__Exercise__. Could you set down exactly the lines in the records below between the line holding "by computed NMR**" and the line holding "## Step 2: GFN2-xTB", inclusive?

▽

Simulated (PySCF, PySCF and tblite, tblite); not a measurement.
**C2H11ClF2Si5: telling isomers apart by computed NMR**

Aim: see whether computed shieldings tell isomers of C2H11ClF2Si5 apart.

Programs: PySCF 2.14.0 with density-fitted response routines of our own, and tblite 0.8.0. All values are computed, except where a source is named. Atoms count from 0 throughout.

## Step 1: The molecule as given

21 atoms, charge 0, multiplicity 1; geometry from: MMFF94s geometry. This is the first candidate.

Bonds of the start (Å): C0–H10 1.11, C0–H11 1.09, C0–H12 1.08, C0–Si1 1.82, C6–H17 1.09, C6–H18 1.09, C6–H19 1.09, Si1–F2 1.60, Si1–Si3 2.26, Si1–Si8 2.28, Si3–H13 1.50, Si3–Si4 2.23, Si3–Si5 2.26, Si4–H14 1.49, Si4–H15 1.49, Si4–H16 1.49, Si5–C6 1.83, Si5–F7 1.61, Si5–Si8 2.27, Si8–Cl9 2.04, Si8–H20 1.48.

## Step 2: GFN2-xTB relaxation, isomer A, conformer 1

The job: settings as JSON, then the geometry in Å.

△

__Exercise answer__.
**C2H11ClF2Si5: telling isomers apart by computed NMR**

Aim: see whether computed shieldings tell isomers of C2H11ClF2Si5 apart.

Programs: PySCF 2.14.0 with density-fitted response routines of our own, and tblite 0.8.0. All values are computed, except where a source is named. Atoms count from 0 throughout.

## Step 1: The molecule as given

21 atoms, charge 0, multiplicity 1; geometry from: MMFF94s geometry. This is the first candidate.

Bonds of the start (Å): C0–H10 1.11, C0–H11 1.09, C0–H12 1.08, C0–Si1 1.82, C6–H17 1.09, C6–H18 1.09, C6–H19 1.09, Si1–F2 1.60, Si1–Si3 2.26, Si1–Si8 2.28, Si3–H13 1.50, Si3–Si4 2.23, Si3–Si5 2.26, Si4–H14 1.49, Si4–H15 1.49, Si4–H16 1.49, Si5–C6 1.83, Si5–F7 1.61, Si5–Si8 2.27, Si8–Cl9 2.04, Si8–H20 1.48.

## Step 2: GFN2-xTB relaxation, isomer A, conformer 1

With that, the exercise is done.